** REQUIREMENT **
Transcribe the listing word for word. Begin at its first line and end with the line containing "Two unrelaxed guesses".

** LISTED RECORDS **
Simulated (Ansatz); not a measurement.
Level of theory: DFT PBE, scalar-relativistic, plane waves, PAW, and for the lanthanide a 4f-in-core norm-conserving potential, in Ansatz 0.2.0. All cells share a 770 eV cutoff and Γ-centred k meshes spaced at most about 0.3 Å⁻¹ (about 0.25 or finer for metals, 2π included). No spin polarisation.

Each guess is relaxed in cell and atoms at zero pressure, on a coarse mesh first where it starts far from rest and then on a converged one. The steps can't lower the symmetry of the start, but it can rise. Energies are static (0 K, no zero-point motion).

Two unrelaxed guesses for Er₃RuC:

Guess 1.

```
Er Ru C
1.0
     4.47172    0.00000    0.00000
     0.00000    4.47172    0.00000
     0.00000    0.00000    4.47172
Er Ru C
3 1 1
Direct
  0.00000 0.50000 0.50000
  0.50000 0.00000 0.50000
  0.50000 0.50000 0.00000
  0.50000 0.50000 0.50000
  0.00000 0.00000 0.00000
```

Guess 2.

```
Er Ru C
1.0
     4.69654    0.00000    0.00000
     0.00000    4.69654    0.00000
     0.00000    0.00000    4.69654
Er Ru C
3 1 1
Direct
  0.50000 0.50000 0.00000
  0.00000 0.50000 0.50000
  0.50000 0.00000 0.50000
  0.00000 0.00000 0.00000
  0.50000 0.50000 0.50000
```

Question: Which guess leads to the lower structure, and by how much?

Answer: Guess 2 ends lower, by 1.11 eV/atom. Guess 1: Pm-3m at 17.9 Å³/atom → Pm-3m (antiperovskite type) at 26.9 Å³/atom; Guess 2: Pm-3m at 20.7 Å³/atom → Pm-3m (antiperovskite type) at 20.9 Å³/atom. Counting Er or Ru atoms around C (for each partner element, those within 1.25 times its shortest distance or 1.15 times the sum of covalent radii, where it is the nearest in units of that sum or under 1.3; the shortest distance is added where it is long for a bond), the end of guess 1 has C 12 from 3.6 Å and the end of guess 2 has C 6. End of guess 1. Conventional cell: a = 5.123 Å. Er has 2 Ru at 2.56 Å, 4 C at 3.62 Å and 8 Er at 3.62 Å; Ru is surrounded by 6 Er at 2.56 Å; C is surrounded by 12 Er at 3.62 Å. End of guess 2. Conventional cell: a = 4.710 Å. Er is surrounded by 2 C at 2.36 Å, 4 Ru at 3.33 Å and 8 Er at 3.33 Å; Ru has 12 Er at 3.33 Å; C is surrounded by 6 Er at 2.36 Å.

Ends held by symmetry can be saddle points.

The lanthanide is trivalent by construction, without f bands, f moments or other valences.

** WRITTEN ANSWER **
Simulated (Ansatz); not a measurement.
Level of theory: DFT PBE, scalar-relativistic, plane waves, PAW, and for the lanthanide a 4f-in-core norm-conserving potential, in Ansatz 0.2.0. All cells share a 770 eV cutoff and Γ-centred k meshes spaced at most about 0.3 Å⁻¹ (about 0.25 or finer for metals, 2π included). No spin polarisation.

Each guess is relaxed in cell and atoms at zero pressure, on a coarse mesh first where it starts far from rest and then on a converged one. The steps can't lower the symmetry of the start, but it can rise. Energies are static (0 K, no zero-point motion).

Two unrelaxed guesses for Er₃RuC:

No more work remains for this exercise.